(DATA EXCERPTS)
-*-
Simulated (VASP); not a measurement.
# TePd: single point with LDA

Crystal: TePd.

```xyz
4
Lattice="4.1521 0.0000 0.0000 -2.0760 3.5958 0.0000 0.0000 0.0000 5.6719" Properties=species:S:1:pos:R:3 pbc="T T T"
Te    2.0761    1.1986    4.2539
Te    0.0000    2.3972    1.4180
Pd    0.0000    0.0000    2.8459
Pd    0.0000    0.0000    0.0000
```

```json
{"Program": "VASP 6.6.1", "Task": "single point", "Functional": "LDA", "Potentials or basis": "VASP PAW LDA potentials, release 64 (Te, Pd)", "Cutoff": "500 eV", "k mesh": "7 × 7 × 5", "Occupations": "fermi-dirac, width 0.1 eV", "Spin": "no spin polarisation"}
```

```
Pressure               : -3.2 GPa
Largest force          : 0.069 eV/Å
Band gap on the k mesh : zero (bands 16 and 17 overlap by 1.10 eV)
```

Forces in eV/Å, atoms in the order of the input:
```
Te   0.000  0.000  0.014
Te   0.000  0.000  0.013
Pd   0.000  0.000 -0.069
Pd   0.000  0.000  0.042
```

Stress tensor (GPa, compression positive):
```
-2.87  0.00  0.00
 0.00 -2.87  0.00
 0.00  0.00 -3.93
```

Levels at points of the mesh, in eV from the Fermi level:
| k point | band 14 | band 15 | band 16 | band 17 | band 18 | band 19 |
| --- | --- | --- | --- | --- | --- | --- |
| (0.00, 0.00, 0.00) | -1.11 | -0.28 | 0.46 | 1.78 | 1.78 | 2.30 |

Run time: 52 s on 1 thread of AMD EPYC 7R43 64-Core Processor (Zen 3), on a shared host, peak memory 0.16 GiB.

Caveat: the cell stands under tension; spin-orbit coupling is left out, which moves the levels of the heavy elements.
-*-

(EXERCISE) Extract the lines above, from the first one through the one containing "Run time: 52", and return only those, unchanged.

(WORKED SOLUTION)
Simulated (VASP); not a measurement.
# TePd: single point with LDA

Crystal: TePd.

```xyz
4
Lattice="4.1521 0.0000 0.0000 -2.0760 3.5958 0.0000 0.0000 0.0000 5.6719" Properties=species:S:1:pos:R:3 pbc="T T T"
Te    2.0761    1.1986    4.2539
Te    0.0000    2.3972    1.4180
Pd    0.0000    0.0000    2.8459
Pd    0.0000    0.0000    0.0000
```

```json
{"Program": "VASP 6.6.1", "Task": "single point", "Functional": "LDA", "Potentials or basis": "VASP PAW LDA potentials, release 64 (Te, Pd)", "Cutoff": "500 eV", "k mesh": "7 × 7 × 5", "Occupations": "fermi-dirac, width 0.1 eV", "Spin": "no spin polarisation"}
```

```
Pressure               : -3.2 GPa
Largest force          : 0.069 eV/Å
Band gap on the k mesh : zero (bands 16 and 17 overlap by 1.10 eV)
```

Forces in eV/Å, atoms in the order of the input:
```
Te   0.000  0.000  0.014
Te   0.000  0.000  0.013
Pd   0.000  0.000 -0.069
Pd   0.000  0.000  0.042
```

Stress tensor (GPa, compression positive):
```
-2.87  0.00  0.00
 0.00 -2.87  0.00
 0.00  0.00 -3.93
```

Levels at points of the mesh, in eV from the Fermi level:
| k point | band 14 | band 15 | band 16 | band 17 | band 18 | band 19 |
| --- | --- | --- | --- | --- | --- | --- |
| (0.00, 0.00, 0.00) | -1.11 | -0.28 | 0.46 | 1.78 | 1.78 | 2.30 |

Run time: 52 s on 1 thread of AMD EPYC 7R43 64-Core Processor (Zen 3), on a shared host, peak memory 0.16 GiB.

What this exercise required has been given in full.